● **WORK TASK**: Extract, without alteration, each line from the start of the listing to the line bearing "eV | +1.8 meV/atom | 12.98 Å³ |".

+-------+
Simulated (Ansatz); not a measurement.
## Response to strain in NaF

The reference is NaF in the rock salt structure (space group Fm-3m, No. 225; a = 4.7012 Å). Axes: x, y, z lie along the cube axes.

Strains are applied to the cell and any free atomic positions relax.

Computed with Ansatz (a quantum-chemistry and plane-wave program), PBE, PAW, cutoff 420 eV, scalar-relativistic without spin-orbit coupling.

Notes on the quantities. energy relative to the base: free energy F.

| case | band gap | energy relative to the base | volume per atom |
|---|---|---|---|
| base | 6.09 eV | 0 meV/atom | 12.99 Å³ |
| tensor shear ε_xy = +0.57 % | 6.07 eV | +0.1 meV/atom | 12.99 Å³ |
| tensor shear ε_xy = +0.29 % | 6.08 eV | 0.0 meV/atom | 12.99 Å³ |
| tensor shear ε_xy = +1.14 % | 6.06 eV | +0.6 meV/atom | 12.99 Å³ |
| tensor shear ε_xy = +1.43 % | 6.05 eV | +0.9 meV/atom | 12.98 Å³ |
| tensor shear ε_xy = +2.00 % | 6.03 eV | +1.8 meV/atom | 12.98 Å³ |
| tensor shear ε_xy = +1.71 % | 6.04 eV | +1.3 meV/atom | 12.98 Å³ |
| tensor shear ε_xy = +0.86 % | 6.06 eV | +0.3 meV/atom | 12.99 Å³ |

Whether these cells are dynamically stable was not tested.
+-------+

● **RESULT**:
Simulated (Ansatz); not a measurement.
## Response to strain in NaF

The reference is NaF in the rock salt structure (space group Fm-3m, No. 225; a = 4.7012 Å). Axes: x, y, z lie along the cube axes.

Strains are applied to the cell and any free atomic positions relax.

Computed with Ansatz (a quantum-chemistry and plane-wave program), PBE, PAW, cutoff 420 eV, scalar-relativistic without spin-orbit coupling.

Notes on the quantities. energy relative to the base: free energy F.

| case | band gap | energy relative to the base | volume per atom |
|---|---|---|---|
| base | 6.09 eV | 0 meV/atom | 12.99 Å³ |
| tensor shear ε_xy = +0.57 % | 6.07 eV | +0.1 meV/atom | 12.99 Å³ |
| tensor shear ε_xy = +0.29 % | 6.08 eV | 0.0 meV/atom | 12.99 Å³ |
| tensor shear ε_xy = +1.14 % | 6.06 eV | +0.6 meV/atom | 12.99 Å³ |
| tensor shear ε_xy = +1.43 % | 6.05 eV | +0.9 meV/atom | 12.98 Å³ |
| tensor shear ε_xy = +2.00 % | 6.03 eV | +1.8 meV/atom | 12.98 Å³ |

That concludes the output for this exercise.